[Work task] The answer must be an exact transcription of all the records below.

--- START ---

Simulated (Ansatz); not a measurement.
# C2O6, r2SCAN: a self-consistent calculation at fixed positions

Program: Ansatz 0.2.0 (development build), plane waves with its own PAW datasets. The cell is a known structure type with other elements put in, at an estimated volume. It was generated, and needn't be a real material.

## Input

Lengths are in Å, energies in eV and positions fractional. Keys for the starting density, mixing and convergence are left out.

--- END ---

[Solution]
Simulated (Ansatz); not a measurement.
# C2O6, r2SCAN: a self-consistent calculation at fixed positions

Program: Ansatz 0.2.0 (development build), plane waves with its own PAW datasets. The cell is a known structure type with other elements put in, at an estimated volume. It was generated, and needn't be a real material.

## Input

Lengths are in Å, energies in eV and positions fractional. Keys for the starting density, mixing and convergence are left out.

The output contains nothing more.